START Information supplied

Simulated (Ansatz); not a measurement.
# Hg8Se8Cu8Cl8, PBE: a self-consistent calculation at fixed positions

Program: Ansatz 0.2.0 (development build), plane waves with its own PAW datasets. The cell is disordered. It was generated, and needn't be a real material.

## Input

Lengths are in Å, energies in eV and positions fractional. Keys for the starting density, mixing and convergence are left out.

END Information supplied

**Work instruction**
The full set of records above is to be printed exactly as it appears.

**Your response**
Simulated (Ansatz); not a measurement.
# Hg8Se8Cu8Cl8, PBE: a self-consistent calculation at fixed positions

Program: Ansatz 0.2.0 (development build), plane waves with its own PAW datasets. The cell is disordered. It was generated, and needn't be a real material.

## Input

Lengths are in Å, energies in eV and positions fractional. Keys for the starting density, mixing and convergence are left out.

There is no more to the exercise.